▼

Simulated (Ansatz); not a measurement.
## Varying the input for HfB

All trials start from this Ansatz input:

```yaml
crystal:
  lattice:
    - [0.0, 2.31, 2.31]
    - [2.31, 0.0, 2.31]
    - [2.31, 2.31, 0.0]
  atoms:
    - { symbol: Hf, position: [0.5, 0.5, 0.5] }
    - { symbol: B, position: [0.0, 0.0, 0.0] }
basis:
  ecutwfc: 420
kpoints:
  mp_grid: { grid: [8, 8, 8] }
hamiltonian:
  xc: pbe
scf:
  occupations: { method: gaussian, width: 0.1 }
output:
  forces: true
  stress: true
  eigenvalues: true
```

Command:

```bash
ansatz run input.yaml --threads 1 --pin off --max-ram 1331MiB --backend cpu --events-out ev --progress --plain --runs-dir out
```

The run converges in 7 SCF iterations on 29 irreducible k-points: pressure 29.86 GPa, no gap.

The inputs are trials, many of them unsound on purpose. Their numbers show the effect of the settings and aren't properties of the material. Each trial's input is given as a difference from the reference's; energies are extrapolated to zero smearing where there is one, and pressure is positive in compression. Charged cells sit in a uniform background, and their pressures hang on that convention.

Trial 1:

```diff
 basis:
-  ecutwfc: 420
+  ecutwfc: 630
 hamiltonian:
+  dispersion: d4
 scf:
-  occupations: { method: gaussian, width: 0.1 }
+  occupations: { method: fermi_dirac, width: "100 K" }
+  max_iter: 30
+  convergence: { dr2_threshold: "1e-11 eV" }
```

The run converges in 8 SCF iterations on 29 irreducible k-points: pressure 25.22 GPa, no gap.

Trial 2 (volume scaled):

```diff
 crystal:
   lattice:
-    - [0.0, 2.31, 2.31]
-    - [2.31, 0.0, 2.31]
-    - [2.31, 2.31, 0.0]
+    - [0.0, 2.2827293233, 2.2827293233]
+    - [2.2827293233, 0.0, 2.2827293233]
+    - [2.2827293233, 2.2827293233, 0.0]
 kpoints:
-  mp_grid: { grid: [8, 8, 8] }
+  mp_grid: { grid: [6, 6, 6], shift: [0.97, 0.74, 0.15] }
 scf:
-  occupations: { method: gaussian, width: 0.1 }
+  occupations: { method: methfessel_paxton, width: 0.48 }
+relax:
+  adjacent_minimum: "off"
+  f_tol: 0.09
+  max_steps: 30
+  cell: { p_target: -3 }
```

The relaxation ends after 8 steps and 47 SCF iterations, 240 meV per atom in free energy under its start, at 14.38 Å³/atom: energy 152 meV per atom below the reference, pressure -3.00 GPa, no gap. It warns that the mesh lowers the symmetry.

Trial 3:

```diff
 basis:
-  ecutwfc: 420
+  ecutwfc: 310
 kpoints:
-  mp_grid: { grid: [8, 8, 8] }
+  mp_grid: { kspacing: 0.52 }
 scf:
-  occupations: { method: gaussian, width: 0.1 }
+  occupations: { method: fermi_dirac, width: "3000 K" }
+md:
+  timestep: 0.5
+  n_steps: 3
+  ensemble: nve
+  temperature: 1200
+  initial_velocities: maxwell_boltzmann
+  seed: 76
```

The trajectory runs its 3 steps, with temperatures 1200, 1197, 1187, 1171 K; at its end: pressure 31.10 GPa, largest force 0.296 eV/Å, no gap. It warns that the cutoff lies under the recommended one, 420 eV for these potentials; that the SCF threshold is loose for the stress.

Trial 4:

▲

ASSIGNMENT
Begin at the first line of the records above and quote every line verbatim through the one that contains "The run converges in 7".

EXERCISE OUTPUT
Simulated (Ansatz); not a measurement.
## Varying the input for HfB

All trials start from this Ansatz input:

```yaml
crystal:
  lattice:
    - [0.0, 2.31, 2.31]
    - [2.31, 0.0, 2.31]
    - [2.31, 2.31, 0.0]
  atoms:
    - { symbol: Hf, position: [0.5, 0.5, 0.5] }
    - { symbol: B, position: [0.0, 0.0, 0.0] }
basis:
  ecutwfc: 420
kpoints:
  mp_grid: { grid: [8, 8, 8] }
hamiltonian:
  xc: pbe
scf:
  occupations: { method: gaussian, width: 0.1 }
output:
  forces: true
  stress: true
  eigenvalues: true
```

Command:

```bash
ansatz run input.yaml --threads 1 --pin off --max-ram 1331MiB --backend cpu --events-out ev --progress --plain --runs-dir out
```

The run converges in 7 SCF iterations on 29 irreducible k-points: pressure 29.86 GPa, no gap.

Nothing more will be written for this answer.